ACTION ITEM:
Up to and including the line with "All numbers below", please set down the entries below exactly, starting from the first line.

DATASET CONTENT:
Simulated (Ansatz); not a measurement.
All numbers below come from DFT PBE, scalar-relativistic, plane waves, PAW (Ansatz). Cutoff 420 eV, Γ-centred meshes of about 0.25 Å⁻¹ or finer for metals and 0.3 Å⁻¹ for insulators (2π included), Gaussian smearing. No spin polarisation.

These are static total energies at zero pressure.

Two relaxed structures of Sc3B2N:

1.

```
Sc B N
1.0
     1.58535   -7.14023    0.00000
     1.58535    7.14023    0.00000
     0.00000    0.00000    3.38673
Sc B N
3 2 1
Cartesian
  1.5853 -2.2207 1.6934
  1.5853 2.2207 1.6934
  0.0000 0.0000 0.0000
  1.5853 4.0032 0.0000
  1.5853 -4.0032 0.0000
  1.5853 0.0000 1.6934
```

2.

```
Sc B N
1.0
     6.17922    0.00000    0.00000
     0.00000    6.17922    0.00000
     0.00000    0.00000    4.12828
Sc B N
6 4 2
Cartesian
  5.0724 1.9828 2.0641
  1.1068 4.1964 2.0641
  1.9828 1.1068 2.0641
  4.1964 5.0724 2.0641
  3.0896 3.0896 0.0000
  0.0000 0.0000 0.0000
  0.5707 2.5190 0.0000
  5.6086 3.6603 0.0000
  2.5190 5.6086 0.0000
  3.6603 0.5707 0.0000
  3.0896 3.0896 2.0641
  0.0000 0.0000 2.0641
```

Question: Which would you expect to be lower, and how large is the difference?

WRITTEN SOLUTION:
Simulated (Ansatz); not a measurement.
All numbers below come from DFT PBE, scalar-relativistic, plane waves, PAW (Ansatz). Cutoff 420 eV, Γ-centred meshes of about 0.25 Å⁻¹ or finer for metals and 0.3 Å⁻¹ for insulators (2π included), Gaussian smearing. No spin polarisation.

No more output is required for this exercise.